## WORK ORDER
All entries that follow are to be written out verbatim.

*****

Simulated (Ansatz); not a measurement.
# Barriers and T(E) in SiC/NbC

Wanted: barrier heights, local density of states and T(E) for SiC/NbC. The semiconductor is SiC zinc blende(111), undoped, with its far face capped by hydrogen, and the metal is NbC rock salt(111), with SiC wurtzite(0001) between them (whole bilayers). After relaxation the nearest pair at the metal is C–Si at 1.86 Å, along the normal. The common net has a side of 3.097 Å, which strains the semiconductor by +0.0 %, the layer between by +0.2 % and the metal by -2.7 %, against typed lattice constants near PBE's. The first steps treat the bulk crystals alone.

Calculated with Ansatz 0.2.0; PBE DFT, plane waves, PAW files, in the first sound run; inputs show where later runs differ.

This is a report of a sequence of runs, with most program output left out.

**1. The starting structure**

*****

## RESPONSE BOX
Simulated (Ansatz); not a measurement.
# Barriers and T(E) in SiC/NbC

Wanted: barrier heights, local density of states and T(E) for SiC/NbC. The semiconductor is SiC zinc blende(111), undoped, with its far face capped by hydrogen, and the metal is NbC rock salt(111), with SiC wurtzite(0001) between them (whole bilayers). After relaxation the nearest pair at the metal is C–Si at 1.86 Å, along the normal. The common net has a side of 3.097 Å, which strains the semiconductor by +0.0 %, the layer between by +0.2 % and the metal by -2.7 %, against typed lattice constants near PBE's. The first steps treat the bulk crystals alone.

Calculated with Ansatz 0.2.0; PBE DFT, plane waves, PAW files, in the first sound run; inputs show where later runs differ.

This is a report of a sequence of runs, with most program output left out.

**1. The starting structure**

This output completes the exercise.